## BRIEF
Would you quote the material below from its first line through the line containing "energy at RPA@wB97/MINI**", exactly and with both ends included?

======== GIVEN RECORDS

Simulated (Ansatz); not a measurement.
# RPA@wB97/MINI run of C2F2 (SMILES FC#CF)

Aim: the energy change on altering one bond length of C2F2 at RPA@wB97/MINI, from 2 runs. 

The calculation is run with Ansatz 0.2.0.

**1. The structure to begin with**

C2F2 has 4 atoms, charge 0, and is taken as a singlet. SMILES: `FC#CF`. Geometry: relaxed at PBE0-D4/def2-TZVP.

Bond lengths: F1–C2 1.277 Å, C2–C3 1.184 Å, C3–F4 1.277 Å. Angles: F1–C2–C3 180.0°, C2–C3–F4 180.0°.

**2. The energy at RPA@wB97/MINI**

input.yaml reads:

================

## ANSWER BOX
Simulated (Ansatz); not a measurement.
# RPA@wB97/MINI run of C2F2 (SMILES FC#CF)

Aim: the energy change on altering one bond length of C2F2 at RPA@wB97/MINI, from 2 runs. 

The calculation is run with Ansatz 0.2.0.

**1. The structure to begin with**

C2F2 has 4 atoms, charge 0, and is taken as a singlet. SMILES: `FC#CF`. Geometry: relaxed at PBE0-D4/def2-TZVP.

Bond lengths: F1–C2 1.277 Å, C2–C3 1.184 Å, C3–F4 1.277 Å. Angles: F1–C2–C3 180.0°, C2–C3–F4 180.0°.

**2. The energy at RPA@wB97/MINI**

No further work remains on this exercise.